§ Brief
The reply should return the data in full, exactly as written.

§ Entries provided
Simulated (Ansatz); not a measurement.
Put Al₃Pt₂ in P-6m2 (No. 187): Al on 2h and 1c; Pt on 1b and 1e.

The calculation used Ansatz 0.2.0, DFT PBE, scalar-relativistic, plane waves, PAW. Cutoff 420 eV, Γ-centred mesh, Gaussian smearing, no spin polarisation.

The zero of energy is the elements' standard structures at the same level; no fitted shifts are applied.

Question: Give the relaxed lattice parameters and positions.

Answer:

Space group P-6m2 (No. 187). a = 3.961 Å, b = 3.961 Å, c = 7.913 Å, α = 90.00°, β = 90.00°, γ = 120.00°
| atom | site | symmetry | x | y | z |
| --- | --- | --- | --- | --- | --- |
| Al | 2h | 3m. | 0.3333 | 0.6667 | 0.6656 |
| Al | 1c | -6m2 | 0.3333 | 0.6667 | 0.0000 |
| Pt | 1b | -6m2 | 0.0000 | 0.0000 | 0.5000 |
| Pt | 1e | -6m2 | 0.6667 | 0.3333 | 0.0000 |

§ Result
Simulated (Ansatz); not a measurement.
Put Al₃Pt₂ in P-6m2 (No. 187): Al on 2h and 1c; Pt on 1b and 1e.

The calculation used Ansatz 0.2.0, DFT PBE, scalar-relativistic, plane waves, PAW. Cutoff 420 eV, Γ-centred mesh, Gaussian smearing, no spin polarisation.

The zero of energy is the elements' standard structures at the same level; no fitted shifts are applied.

Question: Give the relaxed lattice parameters and positions.

Answer:

Space group P-6m2 (No. 187). a = 3.961 Å, b = 3.961 Å, c = 7.913 Å, α = 90.00°, β = 90.00°, γ = 120.00°
| atom | site | symmetry | x | y | z |
| --- | --- | --- | --- | --- | --- |
| Al | 2h | 3m. | 0.3333 | 0.6667 | 0.6656 |
| Al | 1c | -6m2 | 0.3333 | 0.6667 | 0.0000 |
| Pt | 1b | -6m2 | 0.0000 | 0.0000 | 0.5000 |
| Pt | 1e | -6m2 | 0.6667 | 0.3333 | 0.0000 |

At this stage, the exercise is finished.